Action item:
Each line from the start of the records through the line containing "The run: single-point" is to be transcribed exactly, and no other line is to be included.

[[ Recorded data, beginning ]]

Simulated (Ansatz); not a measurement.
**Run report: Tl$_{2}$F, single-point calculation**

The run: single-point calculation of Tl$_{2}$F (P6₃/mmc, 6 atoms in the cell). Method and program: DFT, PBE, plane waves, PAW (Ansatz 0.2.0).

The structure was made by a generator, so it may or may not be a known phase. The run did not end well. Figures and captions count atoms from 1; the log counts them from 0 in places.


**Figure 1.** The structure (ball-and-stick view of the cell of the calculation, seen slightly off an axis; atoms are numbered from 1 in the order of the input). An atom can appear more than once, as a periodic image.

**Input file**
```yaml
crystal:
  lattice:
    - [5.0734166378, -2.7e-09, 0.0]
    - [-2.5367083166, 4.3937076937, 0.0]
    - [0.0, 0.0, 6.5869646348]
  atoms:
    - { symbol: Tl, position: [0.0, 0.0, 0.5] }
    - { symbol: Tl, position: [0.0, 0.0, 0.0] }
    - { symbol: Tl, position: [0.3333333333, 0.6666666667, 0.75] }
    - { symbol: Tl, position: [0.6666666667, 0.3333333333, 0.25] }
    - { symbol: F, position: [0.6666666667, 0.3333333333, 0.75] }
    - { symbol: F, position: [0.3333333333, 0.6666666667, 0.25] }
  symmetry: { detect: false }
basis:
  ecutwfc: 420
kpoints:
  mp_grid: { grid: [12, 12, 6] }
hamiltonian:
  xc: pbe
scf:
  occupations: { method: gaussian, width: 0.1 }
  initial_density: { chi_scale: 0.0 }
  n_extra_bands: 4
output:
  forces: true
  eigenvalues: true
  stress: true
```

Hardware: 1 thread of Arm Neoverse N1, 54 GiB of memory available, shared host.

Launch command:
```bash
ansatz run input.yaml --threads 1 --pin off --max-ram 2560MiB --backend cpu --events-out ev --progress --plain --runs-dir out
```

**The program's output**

[[ Recorded data, end ]]

Response box:
Simulated (Ansatz); not a measurement.
**Run report: Tl$_{2}$F, single-point calculation**

The run: single-point calculation of Tl$_{2}$F (P6₃/mmc, 6 atoms in the cell). Method and program: DFT, PBE, plane waves, PAW (Ansatz 0.2.0).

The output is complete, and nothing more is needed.